### PROVIDED MATERIAL
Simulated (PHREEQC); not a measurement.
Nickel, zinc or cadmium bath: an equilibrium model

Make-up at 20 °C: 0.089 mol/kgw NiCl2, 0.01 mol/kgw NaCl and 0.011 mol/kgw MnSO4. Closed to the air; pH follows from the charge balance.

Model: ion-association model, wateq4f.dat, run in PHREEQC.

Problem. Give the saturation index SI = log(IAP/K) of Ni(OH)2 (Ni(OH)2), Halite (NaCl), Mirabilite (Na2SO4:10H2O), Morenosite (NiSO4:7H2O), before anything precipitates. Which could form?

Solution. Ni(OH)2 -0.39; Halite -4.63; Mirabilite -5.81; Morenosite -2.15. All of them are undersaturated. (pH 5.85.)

### ACTIVITY
Exactly the lines from the start of the entries through the one bearing "Problem. Give the" are to be output, with both ends included.

### ANSWER AREA
Simulated (PHREEQC); not a measurement.
Nickel, zinc or cadmium bath: an equilibrium model

Make-up at 20 °C: 0.089 mol/kgw NiCl2, 0.01 mol/kgw NaCl and 0.011 mol/kgw MnSO4. Closed to the air; pH follows from the charge balance.

Model: ion-association model, wateq4f.dat, run in PHREEQC.

Problem. Give the saturation index SI = log(IAP/K) of Ni(OH)2 (Ni(OH)2), Halite (NaCl), Mirabilite (Na2SO4:10H2O), Morenosite (NiSO4:7H2O), before anything precipitates. Which could form?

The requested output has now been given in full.